Please copy the lines below exactly, from the first one through the line showing "Miller indices refer".

# # #

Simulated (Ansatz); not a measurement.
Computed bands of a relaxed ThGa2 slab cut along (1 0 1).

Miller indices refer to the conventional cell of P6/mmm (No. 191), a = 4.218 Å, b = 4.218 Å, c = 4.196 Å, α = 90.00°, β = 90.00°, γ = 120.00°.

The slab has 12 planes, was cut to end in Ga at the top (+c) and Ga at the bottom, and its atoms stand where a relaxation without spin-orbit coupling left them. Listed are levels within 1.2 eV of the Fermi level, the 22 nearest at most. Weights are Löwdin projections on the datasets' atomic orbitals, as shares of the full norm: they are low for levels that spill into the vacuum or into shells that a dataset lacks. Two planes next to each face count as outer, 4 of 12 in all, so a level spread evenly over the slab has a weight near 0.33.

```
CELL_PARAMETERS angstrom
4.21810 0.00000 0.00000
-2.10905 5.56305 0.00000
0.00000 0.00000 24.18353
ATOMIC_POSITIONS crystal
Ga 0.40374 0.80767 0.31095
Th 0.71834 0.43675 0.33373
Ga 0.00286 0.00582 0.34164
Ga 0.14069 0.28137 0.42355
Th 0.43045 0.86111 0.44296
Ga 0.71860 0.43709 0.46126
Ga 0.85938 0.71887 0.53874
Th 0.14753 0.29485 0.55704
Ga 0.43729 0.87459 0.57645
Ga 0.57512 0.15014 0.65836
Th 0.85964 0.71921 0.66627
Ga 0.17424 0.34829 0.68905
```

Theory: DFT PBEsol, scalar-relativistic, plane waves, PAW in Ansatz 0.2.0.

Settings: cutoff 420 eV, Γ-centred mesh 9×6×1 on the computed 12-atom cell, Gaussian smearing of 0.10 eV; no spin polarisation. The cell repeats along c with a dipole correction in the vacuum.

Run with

# # #

EXERCISE RESULT ->
Simulated (Ansatz); not a measurement.
Computed bands of a relaxed ThGa2 slab cut along (1 0 1).

Miller indices refer to the conventional cell of P6/mmm (No. 191), a = 4.218 Å, b = 4.218 Å, c = 4.196 Å, α = 90.00°, β = 90.00°, γ = 120.00°.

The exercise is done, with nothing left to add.